(Recorded information)
============

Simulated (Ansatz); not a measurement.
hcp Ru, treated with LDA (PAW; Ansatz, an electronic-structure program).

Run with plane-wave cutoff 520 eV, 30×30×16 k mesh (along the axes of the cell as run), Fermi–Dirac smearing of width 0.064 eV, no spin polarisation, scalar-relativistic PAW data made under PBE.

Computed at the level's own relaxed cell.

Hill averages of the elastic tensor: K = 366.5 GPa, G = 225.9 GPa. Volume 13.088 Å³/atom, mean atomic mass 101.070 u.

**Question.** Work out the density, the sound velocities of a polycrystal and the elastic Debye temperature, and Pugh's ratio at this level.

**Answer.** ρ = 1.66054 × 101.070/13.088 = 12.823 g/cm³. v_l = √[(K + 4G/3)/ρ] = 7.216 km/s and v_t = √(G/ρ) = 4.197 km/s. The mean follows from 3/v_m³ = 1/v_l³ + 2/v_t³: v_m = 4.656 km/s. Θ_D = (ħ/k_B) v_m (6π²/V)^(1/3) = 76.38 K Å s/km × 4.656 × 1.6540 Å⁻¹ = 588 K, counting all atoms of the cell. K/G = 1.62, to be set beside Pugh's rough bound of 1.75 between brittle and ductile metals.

============

(Exercise) The entries above are to be transcribed in full and without error.

(Exercise solution)
Simulated (Ansatz); not a measurement.
hcp Ru, treated with LDA (PAW; Ansatz, an electronic-structure program).

Run with plane-wave cutoff 520 eV, 30×30×16 k mesh (along the axes of the cell as run), Fermi–Dirac smearing of width 0.064 eV, no spin polarisation, scalar-relativistic PAW data made under PBE.

Computed at the level's own relaxed cell.

Hill averages of the elastic tensor: K = 366.5 GPa, G = 225.9 GPa. Volume 13.088 Å³/atom, mean atomic mass 101.070 u.

**Question.** Work out the density, the sound velocities of a polycrystal and the elastic Debye temperature, and Pugh's ratio at this level.

**Answer.** ρ = 1.66054 × 101.070/13.088 = 12.823 g/cm³. v_l = √[(K + 4G/3)/ρ] = 7.216 km/s and v_t = √(G/ρ) = 4.197 km/s. The mean follows from 3/v_m³ = 1/v_l³ + 2/v_t³: v_m = 4.656 km/s. Θ_D = (ħ/k_B) v_m (6π²/V)^(1/3) = 76.38 K Å s/km × 4.656 × 1.6540 Å⁻¹ = 588 K, counting all atoms of the cell. K/G = 1.62, to be set beside Pugh's rough bound of 1.75 between brittle and ductile metals.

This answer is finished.